**Data:**
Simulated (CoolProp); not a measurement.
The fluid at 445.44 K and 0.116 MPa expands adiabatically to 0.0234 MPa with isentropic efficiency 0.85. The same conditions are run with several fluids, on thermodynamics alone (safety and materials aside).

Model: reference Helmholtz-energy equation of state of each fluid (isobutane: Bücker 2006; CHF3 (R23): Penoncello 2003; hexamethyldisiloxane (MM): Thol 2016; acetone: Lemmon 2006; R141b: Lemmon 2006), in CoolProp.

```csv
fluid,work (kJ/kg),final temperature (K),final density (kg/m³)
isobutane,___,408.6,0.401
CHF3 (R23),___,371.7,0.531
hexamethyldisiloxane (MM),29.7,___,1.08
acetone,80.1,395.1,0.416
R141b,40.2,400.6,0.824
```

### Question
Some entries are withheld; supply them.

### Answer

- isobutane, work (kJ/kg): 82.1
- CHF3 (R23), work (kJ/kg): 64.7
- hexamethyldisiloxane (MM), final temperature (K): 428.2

**Work item:** The answer should hold only the lines from the start of the records above through the line containing "The fluid at", each set down exactly.

**Result:**
Simulated (CoolProp); not a measurement.
The fluid at 445.44 K and 0.116 MPa expands adiabatically to 0.0234 MPa with isentropic efficiency 0.85. The same conditions are run with several fluids, on thermodynamics alone (safety and materials aside).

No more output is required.